## Required action
In the data below, find the line that contains "Alike in both" and the line that contains "Ansatz 0.2.0 |". Copy both, plus every line between them, exactly.

Data below:

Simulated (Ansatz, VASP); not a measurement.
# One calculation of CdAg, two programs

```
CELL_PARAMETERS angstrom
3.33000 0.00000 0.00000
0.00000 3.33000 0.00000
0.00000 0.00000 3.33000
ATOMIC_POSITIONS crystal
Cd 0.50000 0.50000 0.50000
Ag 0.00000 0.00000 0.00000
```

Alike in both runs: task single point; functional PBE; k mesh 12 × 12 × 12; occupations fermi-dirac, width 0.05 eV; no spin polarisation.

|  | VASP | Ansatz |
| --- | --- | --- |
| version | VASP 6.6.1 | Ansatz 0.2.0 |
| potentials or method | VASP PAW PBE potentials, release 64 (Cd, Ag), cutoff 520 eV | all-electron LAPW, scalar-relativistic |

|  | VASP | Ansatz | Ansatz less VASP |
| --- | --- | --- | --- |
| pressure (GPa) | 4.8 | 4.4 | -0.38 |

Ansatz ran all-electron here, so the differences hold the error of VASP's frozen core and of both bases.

End of Data.

## Expected answer
Alike in both runs: task single point; functional PBE; k mesh 12 × 12 × 12; occupations fermi-dirac, width 0.05 eV; no spin polarisation.

|  | VASP | Ansatz |
| --- | --- | --- |
| version | VASP 6.6.1 | Ansatz 0.2.0 |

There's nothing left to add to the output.